→ Work request
The data is to be reproduced in full and without error.

→ Provided data
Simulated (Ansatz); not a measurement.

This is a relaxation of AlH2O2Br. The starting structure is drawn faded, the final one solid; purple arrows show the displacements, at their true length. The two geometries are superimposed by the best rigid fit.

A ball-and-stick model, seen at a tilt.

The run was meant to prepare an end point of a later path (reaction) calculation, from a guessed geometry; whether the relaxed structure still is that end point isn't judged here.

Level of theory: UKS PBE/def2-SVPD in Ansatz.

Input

→ Task response
Simulated (Ansatz); not a measurement.

This is a relaxation of AlH2O2Br. The starting structure is drawn faded, the final one solid; purple arrows show the displacements, at their true length. The two geometries are superimposed by the best rigid fit.

A ball-and-stick model, seen at a tilt.

The run was meant to prepare an end point of a later path (reaction) calculation, from a guessed geometry; whether the relaxed structure still is that end point isn't judged here.

Level of theory: UKS PBE/def2-SVPD in Ansatz.

Input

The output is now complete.